Work task
Restate verbatim the span of lines below between the line with "### 1. The structure" and the line with "The cell holds", including those two lines, and only that span.

Record excerpts
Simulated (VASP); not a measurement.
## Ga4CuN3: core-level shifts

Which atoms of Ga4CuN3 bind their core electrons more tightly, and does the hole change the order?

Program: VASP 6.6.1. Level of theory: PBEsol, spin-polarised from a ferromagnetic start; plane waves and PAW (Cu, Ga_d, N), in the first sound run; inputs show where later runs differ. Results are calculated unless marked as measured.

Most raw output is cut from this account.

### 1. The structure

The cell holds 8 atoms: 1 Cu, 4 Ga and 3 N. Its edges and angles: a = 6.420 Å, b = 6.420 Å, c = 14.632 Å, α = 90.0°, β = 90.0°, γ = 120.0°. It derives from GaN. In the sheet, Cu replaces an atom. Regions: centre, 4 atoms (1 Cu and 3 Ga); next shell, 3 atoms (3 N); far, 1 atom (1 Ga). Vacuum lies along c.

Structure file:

Response box
### 1. The structure

The cell holds 8 atoms: 1 Cu, 4 Ga and 3 N. Its edges and angles: a = 6.420 Å, b = 6.420 Å, c = 14.632 Å, α = 90.0°, β = 90.0°, γ = 120.0°. It derives from GaN. In the sheet, Cu replaces an atom. Regions: centre, 4 atoms (1 Cu and 3 Ga); next shell, 3 atoms (3 N); far, 1 atom (1 Ga). Vacuum lies along c.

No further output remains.